****

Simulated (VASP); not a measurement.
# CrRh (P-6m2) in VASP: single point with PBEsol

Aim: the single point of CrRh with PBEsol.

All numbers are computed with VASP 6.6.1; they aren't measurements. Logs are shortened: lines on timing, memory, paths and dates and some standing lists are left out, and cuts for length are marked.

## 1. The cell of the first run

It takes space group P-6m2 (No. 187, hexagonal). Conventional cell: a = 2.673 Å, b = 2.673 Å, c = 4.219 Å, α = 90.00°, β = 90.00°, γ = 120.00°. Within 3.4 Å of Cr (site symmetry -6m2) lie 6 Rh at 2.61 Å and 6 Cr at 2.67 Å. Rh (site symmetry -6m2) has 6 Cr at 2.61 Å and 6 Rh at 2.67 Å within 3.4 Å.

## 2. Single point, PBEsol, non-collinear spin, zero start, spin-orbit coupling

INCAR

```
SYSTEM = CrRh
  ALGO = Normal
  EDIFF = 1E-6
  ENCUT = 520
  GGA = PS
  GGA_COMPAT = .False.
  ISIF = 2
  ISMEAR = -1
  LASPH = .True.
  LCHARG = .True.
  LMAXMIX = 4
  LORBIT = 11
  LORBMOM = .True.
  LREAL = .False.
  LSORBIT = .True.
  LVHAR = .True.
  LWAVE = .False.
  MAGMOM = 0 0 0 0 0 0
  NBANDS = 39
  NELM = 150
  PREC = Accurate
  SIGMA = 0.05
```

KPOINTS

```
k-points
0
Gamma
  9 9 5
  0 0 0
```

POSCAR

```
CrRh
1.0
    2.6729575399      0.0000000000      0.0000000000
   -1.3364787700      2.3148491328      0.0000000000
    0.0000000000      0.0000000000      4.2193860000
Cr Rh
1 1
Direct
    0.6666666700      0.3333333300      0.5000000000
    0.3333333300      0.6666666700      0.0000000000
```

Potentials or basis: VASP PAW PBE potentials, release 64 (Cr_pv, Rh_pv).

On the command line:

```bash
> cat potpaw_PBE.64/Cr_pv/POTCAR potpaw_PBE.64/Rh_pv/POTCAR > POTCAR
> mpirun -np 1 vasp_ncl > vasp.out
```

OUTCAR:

****

=== Required action ===
Lines after the one containing "Aim: the single point of CrRh with PBEsol." are not wanted; repeat exactly each line above from the first up to and including it.

=== Result ===
Simulated (VASP); not a measurement.
# CrRh (P-6m2) in VASP: single point with PBEsol

Aim: the single point of CrRh with PBEsol.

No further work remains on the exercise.